**Brief**
Please reproduce exactly the lines from the start of the records through the one containing "- total energy: -2.2637 Eh", and nothing more.

START Material supplied

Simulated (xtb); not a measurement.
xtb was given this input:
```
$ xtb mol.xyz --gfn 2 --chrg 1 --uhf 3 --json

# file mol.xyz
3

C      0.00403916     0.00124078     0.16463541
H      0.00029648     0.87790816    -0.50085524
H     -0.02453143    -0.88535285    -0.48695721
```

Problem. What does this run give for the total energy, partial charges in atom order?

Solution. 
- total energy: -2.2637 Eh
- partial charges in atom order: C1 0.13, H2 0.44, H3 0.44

END Material supplied

**Written response**
Simulated (xtb); not a measurement.
xtb was given this input:
```
$ xtb mol.xyz --gfn 2 --chrg 1 --uhf 3 --json

# file mol.xyz
3

C      0.00403916     0.00124078     0.16463541
H      0.00029648     0.87790816    -0.50085524
H     -0.02453143    -0.88535285    -0.48695721
```

Problem. What does this run give for the total energy, partial charges in atom order?

Solution. 
- total energy: -2.2637 Eh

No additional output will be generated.